Whatever appears in the entries must be given again exactly.

(Dataset excerpts begins)
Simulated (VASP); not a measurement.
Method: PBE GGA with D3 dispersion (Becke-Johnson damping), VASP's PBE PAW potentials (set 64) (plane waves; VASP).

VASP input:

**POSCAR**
(Dataset excerpts ends)

- [Task response]:
Simulated (VASP); not a measurement.
Method: PBE GGA with D3 dispersion (Becke-Johnson damping), VASP's PBE PAW potentials (set 64) (plane waves; VASP).

VASP input:

**POSCAR**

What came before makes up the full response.